**Records provided**.
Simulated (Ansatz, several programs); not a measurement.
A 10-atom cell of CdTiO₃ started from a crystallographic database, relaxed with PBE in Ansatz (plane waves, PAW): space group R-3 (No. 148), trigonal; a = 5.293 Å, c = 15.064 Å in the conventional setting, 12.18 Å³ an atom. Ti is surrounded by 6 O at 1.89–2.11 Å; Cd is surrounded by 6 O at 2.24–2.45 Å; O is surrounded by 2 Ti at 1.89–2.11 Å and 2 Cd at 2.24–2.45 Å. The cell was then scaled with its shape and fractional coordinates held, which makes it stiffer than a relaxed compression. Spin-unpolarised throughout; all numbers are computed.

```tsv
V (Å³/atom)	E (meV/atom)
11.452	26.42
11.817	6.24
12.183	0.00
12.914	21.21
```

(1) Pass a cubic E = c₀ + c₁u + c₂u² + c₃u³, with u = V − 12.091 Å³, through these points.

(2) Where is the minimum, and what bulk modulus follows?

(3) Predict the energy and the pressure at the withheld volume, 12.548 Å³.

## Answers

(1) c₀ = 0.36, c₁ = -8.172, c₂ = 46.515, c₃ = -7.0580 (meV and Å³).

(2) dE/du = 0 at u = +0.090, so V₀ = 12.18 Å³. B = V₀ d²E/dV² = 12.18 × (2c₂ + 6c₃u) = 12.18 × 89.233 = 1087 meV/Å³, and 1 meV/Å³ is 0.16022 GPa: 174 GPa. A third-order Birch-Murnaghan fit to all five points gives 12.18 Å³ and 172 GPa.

**Brief**. Copy, please, exactly the lines that start at the first line of the data and end at the line containing "(2) Where is", both kept and no others.

**Response**.
Simulated (Ansatz, several programs); not a measurement.
A 10-atom cell of CdTiO₃ started from a crystallographic database, relaxed with PBE in Ansatz (plane waves, PAW): space group R-3 (No. 148), trigonal; a = 5.293 Å, c = 15.064 Å in the conventional setting, 12.18 Å³ an atom. Ti is surrounded by 6 O at 1.89–2.11 Å; Cd is surrounded by 6 O at 2.24–2.45 Å; O is surrounded by 2 Ti at 1.89–2.11 Å and 2 Cd at 2.24–2.45 Å. The cell was then scaled with its shape and fractional coordinates held, which makes it stiffer than a relaxed compression. Spin-unpolarised throughout; all numbers are computed.

```tsv
V (Å³/atom)	E (meV/atom)
11.452	26.42
11.817	6.24
12.183	0.00
12.914	21.21
```

(1) Pass a cubic E = c₀ + c₁u + c₂u² + c₃u³, with u = V − 12.091 Å³, through these points.

(2) Where is the minimum, and what bulk modulus follows?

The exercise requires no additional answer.